#### Data extracts:
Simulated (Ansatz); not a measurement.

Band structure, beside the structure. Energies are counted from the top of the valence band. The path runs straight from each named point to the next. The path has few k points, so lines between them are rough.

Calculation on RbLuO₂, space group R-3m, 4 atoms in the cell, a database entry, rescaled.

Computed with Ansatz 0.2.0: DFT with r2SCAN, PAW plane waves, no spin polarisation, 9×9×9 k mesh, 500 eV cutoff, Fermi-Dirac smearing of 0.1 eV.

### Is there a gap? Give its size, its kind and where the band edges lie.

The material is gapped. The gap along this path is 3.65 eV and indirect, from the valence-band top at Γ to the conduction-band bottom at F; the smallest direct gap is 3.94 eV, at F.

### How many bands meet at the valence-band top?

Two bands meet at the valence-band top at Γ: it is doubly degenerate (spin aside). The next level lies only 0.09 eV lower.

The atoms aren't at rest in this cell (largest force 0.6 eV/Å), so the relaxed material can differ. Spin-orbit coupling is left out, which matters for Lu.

#### Requirement:
Retype the material precisely, leaving out no line.

#### Written reply:
Simulated (Ansatz); not a measurement.

Band structure, beside the structure. Energies are counted from the top of the valence band. The path runs straight from each named point to the next. The path has few k points, so lines between them are rough.

Calculation on RbLuO₂, space group R-3m, 4 atoms in the cell, a database entry, rescaled.

Computed with Ansatz 0.2.0: DFT with r2SCAN, PAW plane waves, no spin polarisation, 9×9×9 k mesh, 500 eV cutoff, Fermi-Dirac smearing of 0.1 eV.

### Is there a gap? Give its size, its kind and where the band edges lie.

The material is gapped. The gap along this path is 3.65 eV and indirect, from the valence-band top at Γ to the conduction-band bottom at F; the smallest direct gap is 3.94 eV, at F.

### How many bands meet at the valence-band top?

Two bands meet at the valence-band top at Γ: it is doubly degenerate (spin aside). The next level lies only 0.09 eV lower.

The atoms aren't at rest in this cell (largest force 0.6 eV/Å), so the relaxed material can differ. Spin-orbit coupling is left out, which matters for Lu.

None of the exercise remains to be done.